#### Assigned task:
Repeat all entries below exactly as shown.

───── Input data
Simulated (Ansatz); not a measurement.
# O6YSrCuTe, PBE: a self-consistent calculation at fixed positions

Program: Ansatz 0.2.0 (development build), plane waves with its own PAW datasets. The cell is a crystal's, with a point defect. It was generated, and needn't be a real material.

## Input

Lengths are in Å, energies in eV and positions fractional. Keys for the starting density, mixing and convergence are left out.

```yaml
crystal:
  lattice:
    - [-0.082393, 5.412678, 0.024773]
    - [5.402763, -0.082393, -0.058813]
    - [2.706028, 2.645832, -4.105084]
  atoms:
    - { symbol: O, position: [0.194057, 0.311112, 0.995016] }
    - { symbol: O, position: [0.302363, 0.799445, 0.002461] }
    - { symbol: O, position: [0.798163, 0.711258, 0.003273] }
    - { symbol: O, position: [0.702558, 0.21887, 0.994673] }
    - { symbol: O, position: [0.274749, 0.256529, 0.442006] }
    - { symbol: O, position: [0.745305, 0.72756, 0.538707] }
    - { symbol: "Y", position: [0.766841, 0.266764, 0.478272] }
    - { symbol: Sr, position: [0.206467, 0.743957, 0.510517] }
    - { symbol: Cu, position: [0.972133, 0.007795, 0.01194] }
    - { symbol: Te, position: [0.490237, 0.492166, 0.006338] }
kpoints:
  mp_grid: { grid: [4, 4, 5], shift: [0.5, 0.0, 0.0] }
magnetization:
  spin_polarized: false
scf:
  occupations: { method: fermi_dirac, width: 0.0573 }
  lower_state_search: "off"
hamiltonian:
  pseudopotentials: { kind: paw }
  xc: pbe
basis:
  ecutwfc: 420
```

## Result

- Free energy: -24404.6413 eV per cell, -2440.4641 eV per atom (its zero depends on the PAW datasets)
──────────

#### Answer section:
Simulated (Ansatz); not a measurement.
# O6YSrCuTe, PBE: a self-consistent calculation at fixed positions

Program: Ansatz 0.2.0 (development build), plane waves with its own PAW datasets. The cell is a crystal's, with a point defect. It was generated, and needn't be a real material.

## Input

Lengths are in Å, energies in eV and positions fractional. Keys for the starting density, mixing and convergence are left out.

```yaml
crystal:
  lattice:
    - [-0.082393, 5.412678, 0.024773]
    - [5.402763, -0.082393, -0.058813]
    - [2.706028, 2.645832, -4.105084]
  atoms:
    - { symbol: O, position: [0.194057, 0.311112, 0.995016] }
    - { symbol: O, position: [0.302363, 0.799445, 0.002461] }
    - { symbol: O, position: [0.798163, 0.711258, 0.003273] }
    - { symbol: O, position: [0.702558, 0.21887, 0.994673] }
    - { symbol: O, position: [0.274749, 0.256529, 0.442006] }
    - { symbol: O, position: [0.745305, 0.72756, 0.538707] }
    - { symbol: "Y", position: [0.766841, 0.266764, 0.478272] }
    - { symbol: Sr, position: [0.206467, 0.743957, 0.510517] }
    - { symbol: Cu, position: [0.972133, 0.007795, 0.01194] }
    - { symbol: Te, position: [0.490237, 0.492166, 0.006338] }
kpoints:
  mp_grid: { grid: [4, 4, 5], shift: [0.5, 0.0, 0.0] }
magnetization:
  spin_polarized: false
scf:
  occupations: { method: fermi_dirac, width: 0.0573 }
  lower_state_search: "off"
hamiltonian:
  pseudopotentials: { kind: paw }
  xc: pbe
basis:
  ecutwfc: 420
```

## Result

- Free energy: -24404.6413 eV per cell, -2440.4641 eV per atom (its zero depends on the PAW datasets)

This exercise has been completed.